▸ **Work task**
From the first line of the data below, repeat each line exactly until you reach the line with "1 further run"; include that line too.

▸ **Supplied records**
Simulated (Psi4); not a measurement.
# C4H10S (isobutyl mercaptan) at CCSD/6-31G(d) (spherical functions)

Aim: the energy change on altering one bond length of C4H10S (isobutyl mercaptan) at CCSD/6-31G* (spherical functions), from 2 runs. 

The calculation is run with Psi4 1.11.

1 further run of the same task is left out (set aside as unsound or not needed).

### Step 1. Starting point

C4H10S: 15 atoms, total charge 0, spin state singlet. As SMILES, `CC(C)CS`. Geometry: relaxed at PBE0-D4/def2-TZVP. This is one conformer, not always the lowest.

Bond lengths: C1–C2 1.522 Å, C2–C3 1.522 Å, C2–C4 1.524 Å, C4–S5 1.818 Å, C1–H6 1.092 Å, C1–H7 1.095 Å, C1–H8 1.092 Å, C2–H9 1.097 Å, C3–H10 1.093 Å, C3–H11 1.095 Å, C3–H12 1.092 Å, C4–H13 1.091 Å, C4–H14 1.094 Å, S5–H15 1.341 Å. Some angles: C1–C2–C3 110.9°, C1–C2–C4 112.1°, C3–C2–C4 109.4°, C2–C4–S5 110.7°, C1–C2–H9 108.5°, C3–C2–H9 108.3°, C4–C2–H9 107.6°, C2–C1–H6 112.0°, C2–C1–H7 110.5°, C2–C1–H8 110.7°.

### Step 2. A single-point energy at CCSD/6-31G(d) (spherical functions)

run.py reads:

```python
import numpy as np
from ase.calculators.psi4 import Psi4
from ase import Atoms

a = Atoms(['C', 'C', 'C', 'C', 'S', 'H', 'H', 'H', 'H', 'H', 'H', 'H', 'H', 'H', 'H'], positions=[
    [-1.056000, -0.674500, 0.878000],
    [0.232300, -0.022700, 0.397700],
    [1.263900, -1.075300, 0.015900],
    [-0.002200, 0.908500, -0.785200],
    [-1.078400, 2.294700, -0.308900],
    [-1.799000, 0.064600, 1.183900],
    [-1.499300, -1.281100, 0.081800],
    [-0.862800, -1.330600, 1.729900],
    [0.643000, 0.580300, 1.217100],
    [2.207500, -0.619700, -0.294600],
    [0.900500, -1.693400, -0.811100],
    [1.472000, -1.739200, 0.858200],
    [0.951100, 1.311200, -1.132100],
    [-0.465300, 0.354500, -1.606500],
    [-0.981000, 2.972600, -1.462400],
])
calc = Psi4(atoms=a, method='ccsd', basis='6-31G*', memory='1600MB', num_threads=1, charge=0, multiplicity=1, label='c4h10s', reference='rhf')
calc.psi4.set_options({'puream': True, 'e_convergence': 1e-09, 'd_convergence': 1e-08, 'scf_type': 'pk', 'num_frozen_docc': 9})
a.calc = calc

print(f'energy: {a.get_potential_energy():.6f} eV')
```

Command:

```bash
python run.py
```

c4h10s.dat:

▸ **Task output**
Simulated (Psi4); not a measurement.
# C4H10S (isobutyl mercaptan) at CCSD/6-31G(d) (spherical functions)

Aim: the energy change on altering one bond length of C4H10S (isobutyl mercaptan) at CCSD/6-31G* (spherical functions), from 2 runs. 

The calculation is run with Psi4 1.11.

1 further run of the same task is left out (set aside as unsound or not needed).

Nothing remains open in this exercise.